Provide a verbatim copy of the data below.

--- START ---

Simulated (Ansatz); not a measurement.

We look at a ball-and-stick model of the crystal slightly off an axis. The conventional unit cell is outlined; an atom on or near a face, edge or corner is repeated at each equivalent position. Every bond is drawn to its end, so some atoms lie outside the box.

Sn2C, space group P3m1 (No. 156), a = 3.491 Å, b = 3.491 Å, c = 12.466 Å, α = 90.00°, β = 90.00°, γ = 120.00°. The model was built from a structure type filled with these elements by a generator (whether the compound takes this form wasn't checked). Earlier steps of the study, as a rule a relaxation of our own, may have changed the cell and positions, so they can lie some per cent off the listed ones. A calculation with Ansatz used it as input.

--- END ---

■ Your solution
Simulated (Ansatz); not a measurement.

We look at a ball-and-stick model of the crystal slightly off an axis. The conventional unit cell is outlined; an atom on or near a face, edge or corner is repeated at each equivalent position. Every bond is drawn to its end, so some atoms lie outside the box.

Sn2C, space group P3m1 (No. 156), a = 3.491 Å, b = 3.491 Å, c = 12.466 Å, α = 90.00°, β = 90.00°, γ = 120.00°. The model was built from a structure type filled with these elements by a generator (whether the compound takes this form wasn't checked). Earlier steps of the study, as a rule a relaxation of our own, may have changed the cell and positions, so they can lie some per cent off the listed ones. A calculation with Ansatz used it as input.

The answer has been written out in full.